Work order> Set down the lines of the data exactly, starting at the first and stopping after the line containing "Relaxed with PBE.".

Data under study>
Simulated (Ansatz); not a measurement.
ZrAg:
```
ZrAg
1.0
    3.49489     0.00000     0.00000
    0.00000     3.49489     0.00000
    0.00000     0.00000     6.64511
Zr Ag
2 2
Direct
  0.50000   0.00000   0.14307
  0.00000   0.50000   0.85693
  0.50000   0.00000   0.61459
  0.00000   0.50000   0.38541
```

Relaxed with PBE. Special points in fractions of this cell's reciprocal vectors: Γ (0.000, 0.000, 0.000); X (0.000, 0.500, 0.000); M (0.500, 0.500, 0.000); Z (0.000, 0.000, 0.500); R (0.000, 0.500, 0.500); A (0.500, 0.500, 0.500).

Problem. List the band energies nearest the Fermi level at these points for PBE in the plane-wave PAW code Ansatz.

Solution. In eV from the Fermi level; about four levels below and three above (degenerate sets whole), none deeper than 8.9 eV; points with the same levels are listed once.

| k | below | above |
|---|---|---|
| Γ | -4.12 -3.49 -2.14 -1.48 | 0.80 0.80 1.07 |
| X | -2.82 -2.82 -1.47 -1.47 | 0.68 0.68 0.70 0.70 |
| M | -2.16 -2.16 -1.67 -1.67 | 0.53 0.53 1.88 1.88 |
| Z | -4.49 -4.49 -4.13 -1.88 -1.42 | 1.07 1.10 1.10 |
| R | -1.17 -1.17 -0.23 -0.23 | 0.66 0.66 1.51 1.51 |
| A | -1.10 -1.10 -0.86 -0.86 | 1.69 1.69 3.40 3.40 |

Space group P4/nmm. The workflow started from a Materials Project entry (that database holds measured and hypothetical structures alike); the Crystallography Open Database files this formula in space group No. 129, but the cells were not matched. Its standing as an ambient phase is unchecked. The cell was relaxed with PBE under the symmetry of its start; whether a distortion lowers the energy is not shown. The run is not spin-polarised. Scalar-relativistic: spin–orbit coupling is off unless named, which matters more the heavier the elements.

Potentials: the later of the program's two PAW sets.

Written response>
Simulated (Ansatz); not a measurement.
ZrAg:
```
ZrAg
1.0
    3.49489     0.00000     0.00000
    0.00000     3.49489     0.00000
    0.00000     0.00000     6.64511
Zr Ag
2 2
Direct
  0.50000   0.00000   0.14307
  0.00000   0.50000   0.85693
  0.50000   0.00000   0.61459
  0.00000   0.50000   0.38541
```

Relaxed with PBE. Special points in fractions of this cell's reciprocal vectors: Γ (0.000, 0.000, 0.000); X (0.000, 0.500, 0.000); M (0.500, 0.500, 0.000); Z (0.000, 0.000, 0.500); R (0.000, 0.500, 0.500); A (0.500, 0.500, 0.500).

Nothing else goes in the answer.